◆ Information
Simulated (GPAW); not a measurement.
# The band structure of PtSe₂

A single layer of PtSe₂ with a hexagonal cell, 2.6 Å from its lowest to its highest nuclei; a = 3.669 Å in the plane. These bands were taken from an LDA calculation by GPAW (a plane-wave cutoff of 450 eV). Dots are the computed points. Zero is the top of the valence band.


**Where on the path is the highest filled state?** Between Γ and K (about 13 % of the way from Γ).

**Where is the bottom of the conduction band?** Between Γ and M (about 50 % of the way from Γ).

◆ Assignment
The material should be transcribed exactly, every line included.

◆ Task response
Simulated (GPAW); not a measurement.
# The band structure of PtSe₂

A single layer of PtSe₂ with a hexagonal cell, 2.6 Å from its lowest to its highest nuclei; a = 3.669 Å in the plane. These bands were taken from an LDA calculation by GPAW (a plane-wave cutoff of 450 eV). Dots are the computed points. Zero is the top of the valence band.


**Where on the path is the highest filled state?** Between Γ and K (about 13 % of the way from Γ).

**Where is the bottom of the conduction band?** Between Γ and M (about 50 % of the way from Γ).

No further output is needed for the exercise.